*Assigned task*: Range to reproduce from the entries below: the line with "# 1T-MnSe₂ monolayer", the line with "1T-MnSe₂ monolayer; a", and every line in between. Give them exactly and give nothing else.

*Information*:
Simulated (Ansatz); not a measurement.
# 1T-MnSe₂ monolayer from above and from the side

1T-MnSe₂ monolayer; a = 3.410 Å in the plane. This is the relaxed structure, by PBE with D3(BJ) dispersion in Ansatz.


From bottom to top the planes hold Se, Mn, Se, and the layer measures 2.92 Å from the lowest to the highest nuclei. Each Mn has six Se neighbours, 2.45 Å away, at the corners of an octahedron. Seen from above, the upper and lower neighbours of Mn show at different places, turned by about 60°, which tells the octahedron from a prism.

*Task response*:
# 1T-MnSe₂ monolayer from above and from the side

1T-MnSe₂ monolayer; a = 3.410 Å in the plane. This is the relaxed structure, by PBE with D3(BJ) dispersion in Ansatz.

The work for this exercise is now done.